REQUIRED ACTION => Set down exactly the entries below, beginning at their first line and ending at the line with "- Total energies".

-- RECORD SET follows --
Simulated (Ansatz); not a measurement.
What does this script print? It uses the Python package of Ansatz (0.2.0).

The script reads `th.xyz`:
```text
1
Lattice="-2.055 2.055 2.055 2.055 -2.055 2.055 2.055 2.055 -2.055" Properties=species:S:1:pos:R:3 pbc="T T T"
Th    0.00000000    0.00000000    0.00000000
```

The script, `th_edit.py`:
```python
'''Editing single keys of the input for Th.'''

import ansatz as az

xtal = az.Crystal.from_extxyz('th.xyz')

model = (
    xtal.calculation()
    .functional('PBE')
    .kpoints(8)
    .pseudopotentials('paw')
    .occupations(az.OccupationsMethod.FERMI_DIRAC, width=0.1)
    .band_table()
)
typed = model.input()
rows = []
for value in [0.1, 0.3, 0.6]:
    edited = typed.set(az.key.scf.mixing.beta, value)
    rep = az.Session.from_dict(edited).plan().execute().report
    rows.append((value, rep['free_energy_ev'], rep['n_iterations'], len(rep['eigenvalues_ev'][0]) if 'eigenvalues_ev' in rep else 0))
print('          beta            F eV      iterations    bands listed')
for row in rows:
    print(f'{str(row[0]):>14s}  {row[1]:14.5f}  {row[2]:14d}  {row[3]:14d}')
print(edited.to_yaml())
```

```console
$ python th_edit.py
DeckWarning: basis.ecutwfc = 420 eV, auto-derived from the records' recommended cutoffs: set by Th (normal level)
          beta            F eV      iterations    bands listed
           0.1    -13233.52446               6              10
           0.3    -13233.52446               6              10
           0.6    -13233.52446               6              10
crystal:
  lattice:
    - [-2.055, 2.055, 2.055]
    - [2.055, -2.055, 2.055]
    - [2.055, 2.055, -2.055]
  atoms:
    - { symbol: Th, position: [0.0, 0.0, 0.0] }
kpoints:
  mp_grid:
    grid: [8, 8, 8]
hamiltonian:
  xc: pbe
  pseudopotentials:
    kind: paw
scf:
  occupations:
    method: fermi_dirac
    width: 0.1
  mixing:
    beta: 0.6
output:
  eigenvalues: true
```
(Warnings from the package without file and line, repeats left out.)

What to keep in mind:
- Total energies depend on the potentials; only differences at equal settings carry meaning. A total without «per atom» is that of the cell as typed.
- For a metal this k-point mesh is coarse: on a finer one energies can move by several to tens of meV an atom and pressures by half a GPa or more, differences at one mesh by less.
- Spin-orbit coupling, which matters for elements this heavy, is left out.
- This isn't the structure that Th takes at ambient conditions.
-- RECORD SET concluded --

WORKED SOLUTION =>
Simulated (Ansatz); not a measurement.
What does this script print? It uses the Python package of Ansatz (0.2.0).

The script reads `th.xyz`:
```text
1
Lattice="-2.055 2.055 2.055 2.055 -2.055 2.055 2.055 2.055 -2.055" Properties=species:S:1:pos:R:3 pbc="T T T"
Th    0.00000000    0.00000000    0.00000000
```

The script, `th_edit.py`:
```python
'''Editing single keys of the input for Th.'''

import ansatz as az

xtal = az.Crystal.from_extxyz('th.xyz')

model = (
    xtal.calculation()
    .functional('PBE')
    .kpoints(8)
    .pseudopotentials('paw')
    .occupations(az.OccupationsMethod.FERMI_DIRAC, width=0.1)
    .band_table()
)
typed = model.input()
rows = []
for value in [0.1, 0.3, 0.6]:
    edited = typed.set(az.key.scf.mixing.beta, value)
    rep = az.Session.from_dict(edited).plan().execute().report
    rows.append((value, rep['free_energy_ev'], rep['n_iterations'], len(rep['eigenvalues_ev'][0]) if 'eigenvalues_ev' in rep else 0))
print('          beta            F eV      iterations    bands listed')
for row in rows:
    print(f'{str(row[0]):>14s}  {row[1]:14.5f}  {row[2]:14d}  {row[3]:14d}')
print(edited.to_yaml())
```

```console
$ python th_edit.py
DeckWarning: basis.ecutwfc = 420 eV, auto-derived from the records' recommended cutoffs: set by Th (normal level)
          beta            F eV      iterations    bands listed
           0.1    -13233.52446               6              10
           0.3    -13233.52446               6              10
           0.6    -13233.52446               6              10
crystal:
  lattice:
    - [-2.055, 2.055, 2.055]
    - [2.055, -2.055, 2.055]
    - [2.055, 2.055, -2.055]
  atoms:
    - { symbol: Th, position: [0.0, 0.0, 0.0] }
kpoints:
  mp_grid:
    grid: [8, 8, 8]
hamiltonian:
  xc: pbe
  pseudopotentials:
    kind: paw
scf:
  occupations:
    method: fermi_dirac
    width: 0.1
  mixing:
    beta: 0.6
output:
  eigenvalues: true
```
(Warnings from the package without file and line, repeats left out.)

What to keep in mind:
- Total energies depend on the potentials; only differences at equal settings carry meaning. A total without «per atom» is that of the cell as typed.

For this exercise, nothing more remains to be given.